* **TASK ITEM**:
Word for word, restate each of the records below.

* **DATA SHOWN**:
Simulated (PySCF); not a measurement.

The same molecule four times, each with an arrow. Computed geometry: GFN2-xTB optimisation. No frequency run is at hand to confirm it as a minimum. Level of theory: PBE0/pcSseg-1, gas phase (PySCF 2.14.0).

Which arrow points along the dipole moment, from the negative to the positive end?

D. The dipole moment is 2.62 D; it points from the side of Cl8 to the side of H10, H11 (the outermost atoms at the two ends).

* **WRITTEN SOLUTION**:
Simulated (PySCF); not a measurement.

The same molecule four times, each with an arrow. Computed geometry: GFN2-xTB optimisation. No frequency run is at hand to confirm it as a minimum. Level of theory: PBE0/pcSseg-1, gas phase (PySCF 2.14.0).

Which arrow points along the dipole moment, from the negative to the positive end?

D. The dipole moment is 2.62 D; it points from the side of Cl8 to the side of H10, H11 (the outermost atoms at the two ends).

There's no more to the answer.